Go from the first line below to the one with "Microprobe k-ratios of Ca₄Bi₂O" and print each line exactly.

» Data excerpts
____________

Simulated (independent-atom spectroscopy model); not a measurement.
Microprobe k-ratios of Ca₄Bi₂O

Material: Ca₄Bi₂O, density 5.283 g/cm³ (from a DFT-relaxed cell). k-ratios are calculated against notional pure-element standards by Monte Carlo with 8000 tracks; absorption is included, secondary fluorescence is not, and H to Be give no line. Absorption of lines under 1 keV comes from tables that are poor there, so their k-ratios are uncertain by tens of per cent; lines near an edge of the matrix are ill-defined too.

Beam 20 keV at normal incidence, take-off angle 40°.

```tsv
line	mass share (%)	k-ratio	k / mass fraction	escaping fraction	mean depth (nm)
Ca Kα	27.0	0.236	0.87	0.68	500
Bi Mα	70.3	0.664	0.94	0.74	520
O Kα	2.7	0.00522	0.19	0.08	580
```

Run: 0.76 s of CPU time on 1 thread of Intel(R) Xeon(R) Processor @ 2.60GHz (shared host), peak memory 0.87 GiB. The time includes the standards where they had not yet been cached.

____________

» Task output
Simulated (independent-atom spectroscopy model); not a measurement.
Microprobe k-ratios of Ca₄Bi₂O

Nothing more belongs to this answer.